▶ **Information given**:
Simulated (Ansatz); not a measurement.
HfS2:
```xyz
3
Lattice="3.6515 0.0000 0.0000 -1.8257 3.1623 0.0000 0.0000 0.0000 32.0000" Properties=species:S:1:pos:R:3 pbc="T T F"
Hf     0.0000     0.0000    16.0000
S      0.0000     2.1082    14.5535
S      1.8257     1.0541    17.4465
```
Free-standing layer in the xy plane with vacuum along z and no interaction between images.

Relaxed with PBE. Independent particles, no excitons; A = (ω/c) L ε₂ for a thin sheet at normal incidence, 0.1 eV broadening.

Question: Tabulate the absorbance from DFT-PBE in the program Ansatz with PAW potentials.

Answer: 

▶ **Required action**: The records above should be printed exactly, please, from the first line through the line containing "Question: Tabulate the", with both ends kept and nothing past it.

▶ **Exercise answer**:
Simulated (Ansatz); not a measurement.
HfS2:
```xyz
3
Lattice="3.6515 0.0000 0.0000 -1.8257 3.1623 0.0000 0.0000 0.0000 32.0000" Properties=species:S:1:pos:R:3 pbc="T T F"
Hf     0.0000     0.0000    16.0000
S      0.0000     2.1082    14.5535
S      1.8257     1.0541    17.4465
```
Free-standing layer in the xy plane with vacuum along z and no interaction between images.

Relaxed with PBE. Independent particles, no excitons; A = (ω/c) L ε₂ for a thin sheet at normal incidence, 0.1 eV broadening.

Question: Tabulate the absorbance from DFT-PBE in the program Ansatz with PAW potentials.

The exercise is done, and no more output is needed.